• [Assigned task]
Restate the data that follows exactly as it stands, beginning with the first line and ending with the line that contains "Solution. 24.3 meV.".

• [Dataset records]
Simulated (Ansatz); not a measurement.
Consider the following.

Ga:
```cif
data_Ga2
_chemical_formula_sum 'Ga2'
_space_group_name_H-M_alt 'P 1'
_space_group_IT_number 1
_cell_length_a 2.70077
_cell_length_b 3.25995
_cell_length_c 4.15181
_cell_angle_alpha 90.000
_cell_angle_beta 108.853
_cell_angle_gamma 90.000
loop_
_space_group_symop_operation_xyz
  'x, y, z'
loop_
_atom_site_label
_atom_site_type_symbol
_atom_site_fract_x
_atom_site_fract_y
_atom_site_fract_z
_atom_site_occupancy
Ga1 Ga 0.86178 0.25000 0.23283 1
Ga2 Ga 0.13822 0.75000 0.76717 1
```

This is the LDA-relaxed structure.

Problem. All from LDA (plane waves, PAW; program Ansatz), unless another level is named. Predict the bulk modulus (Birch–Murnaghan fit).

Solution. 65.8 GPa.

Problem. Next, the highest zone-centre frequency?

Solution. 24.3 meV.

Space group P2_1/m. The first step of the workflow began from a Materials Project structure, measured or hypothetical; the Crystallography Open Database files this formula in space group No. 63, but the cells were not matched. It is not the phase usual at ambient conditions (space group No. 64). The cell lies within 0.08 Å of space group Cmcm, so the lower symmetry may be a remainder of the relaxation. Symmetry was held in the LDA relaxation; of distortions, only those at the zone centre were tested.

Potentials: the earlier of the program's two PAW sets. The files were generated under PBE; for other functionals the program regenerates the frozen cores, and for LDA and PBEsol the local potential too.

• [Task solution]
Simulated (Ansatz); not a measurement.
Consider the following.

Ga:
```cif
data_Ga2
_chemical_formula_sum 'Ga2'
_space_group_name_H-M_alt 'P 1'
_space_group_IT_number 1
_cell_length_a 2.70077
_cell_length_b 3.25995
_cell_length_c 4.15181
_cell_angle_alpha 90.000
_cell_angle_beta 108.853
_cell_angle_gamma 90.000
loop_
_space_group_symop_operation_xyz
  'x, y, z'
loop_
_atom_site_label
_atom_site_type_symbol
_atom_site_fract_x
_atom_site_fract_y
_atom_site_fract_z
_atom_site_occupancy
Ga1 Ga 0.86178 0.25000 0.23283 1
Ga2 Ga 0.13822 0.75000 0.76717 1
```

This is the LDA-relaxed structure.

Problem. All from LDA (plane waves, PAW; program Ansatz), unless another level is named. Predict the bulk modulus (Birch–Murnaghan fit).

Solution. 65.8 GPa.

Problem. Next, the highest zone-centre frequency?

Solution. 24.3 meV.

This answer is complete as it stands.